ASSIGNMENT.
Give back only the lines in the records below from the one with "Computed with DFT" to the one with "All energies are", both inclusive, word for word.

BEGIN LISTED ENTRIES
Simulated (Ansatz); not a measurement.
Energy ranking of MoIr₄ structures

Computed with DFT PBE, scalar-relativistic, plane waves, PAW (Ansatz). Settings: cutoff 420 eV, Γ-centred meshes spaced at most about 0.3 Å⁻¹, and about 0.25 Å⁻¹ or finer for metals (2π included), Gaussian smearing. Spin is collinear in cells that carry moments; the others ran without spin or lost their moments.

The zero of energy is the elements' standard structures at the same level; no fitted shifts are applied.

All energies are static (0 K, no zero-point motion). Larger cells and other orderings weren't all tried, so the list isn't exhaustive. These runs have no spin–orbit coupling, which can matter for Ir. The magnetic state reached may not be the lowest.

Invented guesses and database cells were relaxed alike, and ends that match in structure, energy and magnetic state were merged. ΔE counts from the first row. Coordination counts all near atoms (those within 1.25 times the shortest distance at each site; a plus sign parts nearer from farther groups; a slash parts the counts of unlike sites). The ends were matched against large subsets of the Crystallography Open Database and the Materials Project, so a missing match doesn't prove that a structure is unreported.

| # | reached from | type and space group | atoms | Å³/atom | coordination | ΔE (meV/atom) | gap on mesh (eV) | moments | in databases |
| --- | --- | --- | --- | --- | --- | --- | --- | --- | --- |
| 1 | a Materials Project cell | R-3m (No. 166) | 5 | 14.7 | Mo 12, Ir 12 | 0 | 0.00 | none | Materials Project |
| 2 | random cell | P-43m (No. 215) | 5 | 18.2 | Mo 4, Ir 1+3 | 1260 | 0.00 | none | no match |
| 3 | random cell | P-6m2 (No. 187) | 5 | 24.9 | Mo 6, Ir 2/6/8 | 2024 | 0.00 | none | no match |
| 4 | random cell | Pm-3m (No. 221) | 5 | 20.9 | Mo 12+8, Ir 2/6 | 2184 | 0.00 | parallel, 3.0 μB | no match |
END LISTED ENTRIES

SOLUTION.
Computed with DFT PBE, scalar-relativistic, plane waves, PAW (Ansatz). Settings: cutoff 420 eV, Γ-centred meshes spaced at most about 0.3 Å⁻¹, and about 0.25 Å⁻¹ or finer for metals (2π included), Gaussian smearing. Spin is collinear in cells that carry moments; the others ran without spin or lost their moments.

The zero of energy is the elements' standard structures at the same level; no fitted shifts are applied.

All energies are static (0 K, no zero-point motion). Larger cells and other orderings weren't all tried, so the list isn't exhaustive. These runs have no spin–orbit coupling, which can matter for Ir. The magnetic state reached may not be the lowest.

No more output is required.